• [Assigned task] Would you retype every line below without changing anything?

** Supplied information follows **

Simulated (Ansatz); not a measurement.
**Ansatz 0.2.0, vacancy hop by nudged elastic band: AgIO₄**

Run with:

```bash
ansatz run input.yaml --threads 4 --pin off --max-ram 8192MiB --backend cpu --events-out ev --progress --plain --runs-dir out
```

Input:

** End of Supplied information **

• [Answer section]
Simulated (Ansatz); not a measurement.
**Ansatz 0.2.0, vacancy hop by nudged elastic band: AgIO₄**

Run with:

```bash
ansatz run input.yaml --threads 4 --pin off --max-ram 8192MiB --backend cpu --events-out ev --progress --plain --runs-dir out
```

Input:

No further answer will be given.